-- INFORMATION GIVEN follows --

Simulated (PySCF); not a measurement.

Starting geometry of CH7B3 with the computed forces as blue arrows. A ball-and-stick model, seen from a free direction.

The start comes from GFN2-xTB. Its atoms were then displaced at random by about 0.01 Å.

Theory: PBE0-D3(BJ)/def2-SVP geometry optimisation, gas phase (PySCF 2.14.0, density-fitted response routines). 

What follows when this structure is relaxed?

-- INFORMATION GIVEN concluded --

ACTIVITY | Taking care to miss no line, set down the whole listing above exactly.

WRITTEN REPLY |
Simulated (PySCF); not a measurement.

Starting geometry of CH7B3 with the computed forces as blue arrows. A ball-and-stick model, seen from a free direction.

The start comes from GFN2-xTB. Its atoms were then displaced at random by about 0.01 Å.

Theory: PBE0-D3(BJ)/def2-SVP geometry optimisation, gas phase (PySCF 2.14.0, density-fitted response routines). 

What follows when this structure is relaxed?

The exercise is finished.